☆ ☆ ☆ ☆ ☆

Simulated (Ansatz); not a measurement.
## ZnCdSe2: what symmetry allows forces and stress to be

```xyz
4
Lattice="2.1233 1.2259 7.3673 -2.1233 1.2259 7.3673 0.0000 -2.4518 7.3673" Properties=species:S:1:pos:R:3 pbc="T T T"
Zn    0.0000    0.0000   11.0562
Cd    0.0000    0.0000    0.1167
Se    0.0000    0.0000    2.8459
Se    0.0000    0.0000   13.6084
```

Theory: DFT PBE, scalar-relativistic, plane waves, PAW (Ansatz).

☆ ☆ ☆ ☆ ☆

**BRIEF**
The records above need to be returned in full, with nothing altered.

**RESPONSE**
Simulated (Ansatz); not a measurement.
## ZnCdSe2: what symmetry allows forces and stress to be

```xyz
4
Lattice="2.1233 1.2259 7.3673 -2.1233 1.2259 7.3673 0.0000 -2.4518 7.3673" Properties=species:S:1:pos:R:3 pbc="T T T"
Zn    0.0000    0.0000   11.0562
Cd    0.0000    0.0000    0.1167
Se    0.0000    0.0000    2.8459
Se    0.0000    0.0000   13.6084
```

Theory: DFT PBE, scalar-relativistic, plane waves, PAW (Ansatz).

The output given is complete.